:: ASSIGNMENT ::
All of the records listed below should be retyped exactly.

========

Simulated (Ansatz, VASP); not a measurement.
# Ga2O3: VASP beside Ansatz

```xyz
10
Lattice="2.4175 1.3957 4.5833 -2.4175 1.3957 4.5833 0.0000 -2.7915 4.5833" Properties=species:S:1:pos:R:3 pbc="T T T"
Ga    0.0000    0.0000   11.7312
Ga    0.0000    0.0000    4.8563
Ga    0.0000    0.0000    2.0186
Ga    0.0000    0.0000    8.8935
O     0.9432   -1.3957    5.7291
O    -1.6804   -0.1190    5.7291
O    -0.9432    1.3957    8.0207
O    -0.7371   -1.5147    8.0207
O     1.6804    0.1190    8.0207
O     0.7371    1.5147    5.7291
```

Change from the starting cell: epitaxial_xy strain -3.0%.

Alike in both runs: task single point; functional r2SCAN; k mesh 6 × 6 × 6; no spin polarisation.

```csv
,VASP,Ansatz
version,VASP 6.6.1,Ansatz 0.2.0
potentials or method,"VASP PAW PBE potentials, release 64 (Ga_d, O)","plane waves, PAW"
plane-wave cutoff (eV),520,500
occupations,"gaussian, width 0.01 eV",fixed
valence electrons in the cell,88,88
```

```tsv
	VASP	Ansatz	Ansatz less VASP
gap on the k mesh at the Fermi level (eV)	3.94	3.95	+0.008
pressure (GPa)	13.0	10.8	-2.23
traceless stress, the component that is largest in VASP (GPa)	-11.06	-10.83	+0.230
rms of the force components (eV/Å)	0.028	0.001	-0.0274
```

========

:: TASK OUTPUT ::
Simulated (Ansatz, VASP); not a measurement.
# Ga2O3: VASP beside Ansatz

```xyz
10
Lattice="2.4175 1.3957 4.5833 -2.4175 1.3957 4.5833 0.0000 -2.7915 4.5833" Properties=species:S:1:pos:R:3 pbc="T T T"
Ga    0.0000    0.0000   11.7312
Ga    0.0000    0.0000    4.8563
Ga    0.0000    0.0000    2.0186
Ga    0.0000    0.0000    8.8935
O     0.9432   -1.3957    5.7291
O    -1.6804   -0.1190    5.7291
O    -0.9432    1.3957    8.0207
O    -0.7371   -1.5147    8.0207
O     1.6804    0.1190    8.0207
O     0.7371    1.5147    5.7291
```

Change from the starting cell: epitaxial_xy strain -3.0%.

Alike in both runs: task single point; functional r2SCAN; k mesh 6 × 6 × 6; no spin polarisation.

```csv
,VASP,Ansatz
version,VASP 6.6.1,Ansatz 0.2.0
potentials or method,"VASP PAW PBE potentials, release 64 (Ga_d, O)","plane waves, PAW"
plane-wave cutoff (eV),520,500
occupations,"gaussian, width 0.01 eV",fixed
valence electrons in the cell,88,88
```

```tsv
	VASP	Ansatz	Ansatz less VASP
gap on the k mesh at the Fermi level (eV)	3.94	3.95	+0.008
pressure (GPa)	13.0	10.8	-2.23
traceless stress, the component that is largest in VASP (GPa)	-11.06	-10.83	+0.230
rms of the force components (eV/Å)	0.028	0.001	-0.0274
```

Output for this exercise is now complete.